> _Work task_
Each line from the start of the records through the line containing "S 3 | 9.82 |" is to be transcribed exactly, and no other line is to be included.

> _Listed records_
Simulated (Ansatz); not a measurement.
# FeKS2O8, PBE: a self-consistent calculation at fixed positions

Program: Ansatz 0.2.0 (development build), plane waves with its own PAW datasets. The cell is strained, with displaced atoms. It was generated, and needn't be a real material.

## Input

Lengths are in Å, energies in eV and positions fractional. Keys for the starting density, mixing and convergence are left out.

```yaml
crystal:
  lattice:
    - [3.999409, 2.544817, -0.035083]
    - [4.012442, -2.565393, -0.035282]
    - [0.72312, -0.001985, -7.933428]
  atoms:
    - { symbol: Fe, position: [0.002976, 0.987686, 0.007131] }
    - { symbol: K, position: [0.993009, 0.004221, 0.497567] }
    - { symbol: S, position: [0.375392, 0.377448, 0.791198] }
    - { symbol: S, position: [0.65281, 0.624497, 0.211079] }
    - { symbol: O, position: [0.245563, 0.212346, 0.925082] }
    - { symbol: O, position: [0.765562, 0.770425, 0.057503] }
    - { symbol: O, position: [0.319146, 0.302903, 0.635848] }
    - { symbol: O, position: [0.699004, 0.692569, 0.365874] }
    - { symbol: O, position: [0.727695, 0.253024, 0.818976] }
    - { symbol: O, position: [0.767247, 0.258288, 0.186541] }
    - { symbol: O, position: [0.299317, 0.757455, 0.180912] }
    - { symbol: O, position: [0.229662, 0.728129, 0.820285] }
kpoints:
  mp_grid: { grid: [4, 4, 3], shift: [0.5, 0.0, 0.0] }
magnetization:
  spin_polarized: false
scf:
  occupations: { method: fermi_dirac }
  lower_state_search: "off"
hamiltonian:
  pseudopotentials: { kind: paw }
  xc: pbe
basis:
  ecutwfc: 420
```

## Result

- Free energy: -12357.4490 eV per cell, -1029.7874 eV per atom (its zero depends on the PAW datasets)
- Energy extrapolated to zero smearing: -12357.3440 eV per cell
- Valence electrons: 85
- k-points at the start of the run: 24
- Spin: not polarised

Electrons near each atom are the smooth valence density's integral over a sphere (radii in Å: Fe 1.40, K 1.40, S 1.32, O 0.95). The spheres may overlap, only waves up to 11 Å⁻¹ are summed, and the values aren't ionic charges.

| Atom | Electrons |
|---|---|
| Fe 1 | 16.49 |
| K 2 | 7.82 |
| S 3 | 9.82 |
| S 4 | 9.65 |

> _Written reply_
Simulated (Ansatz); not a measurement.
# FeKS2O8, PBE: a self-consistent calculation at fixed positions

Program: Ansatz 0.2.0 (development build), plane waves with its own PAW datasets. The cell is strained, with displaced atoms. It was generated, and needn't be a real material.

## Input

Lengths are in Å, energies in eV and positions fractional. Keys for the starting density, mixing and convergence are left out.

```yaml
crystal:
  lattice:
    - [3.999409, 2.544817, -0.035083]
    - [4.012442, -2.565393, -0.035282]
    - [0.72312, -0.001985, -7.933428]
  atoms:
    - { symbol: Fe, position: [0.002976, 0.987686, 0.007131] }
    - { symbol: K, position: [0.993009, 0.004221, 0.497567] }
    - { symbol: S, position: [0.375392, 0.377448, 0.791198] }
    - { symbol: S, position: [0.65281, 0.624497, 0.211079] }
    - { symbol: O, position: [0.245563, 0.212346, 0.925082] }
    - { symbol: O, position: [0.765562, 0.770425, 0.057503] }
    - { symbol: O, position: [0.319146, 0.302903, 0.635848] }
    - { symbol: O, position: [0.699004, 0.692569, 0.365874] }
    - { symbol: O, position: [0.727695, 0.253024, 0.818976] }
    - { symbol: O, position: [0.767247, 0.258288, 0.186541] }
    - { symbol: O, position: [0.299317, 0.757455, 0.180912] }
    - { symbol: O, position: [0.229662, 0.728129, 0.820285] }
kpoints:
  mp_grid: { grid: [4, 4, 3], shift: [0.5, 0.0, 0.0] }
magnetization:
  spin_polarized: false
scf:
  occupations: { method: fermi_dirac }
  lower_state_search: "off"
hamiltonian:
  pseudopotentials: { kind: paw }
  xc: pbe
basis:
  ecutwfc: 420
```

## Result

- Free energy: -12357.4490 eV per cell, -1029.7874 eV per atom (its zero depends on the PAW datasets)
- Energy extrapolated to zero smearing: -12357.3440 eV per cell
- Valence electrons: 85
- k-points at the start of the run: 24
- Spin: not polarised

Electrons near each atom are the smooth valence density's integral over a sphere (radii in Å: Fe 1.40, K 1.40, S 1.32, O 0.95). The spheres may overlap, only waves up to 11 Å⁻¹ are summed, and the values aren't ionic charges.

| Atom | Electrons |
|---|---|
| Fe 1 | 16.49 |
| K 2 | 7.82 |
| S 3 | 9.82 |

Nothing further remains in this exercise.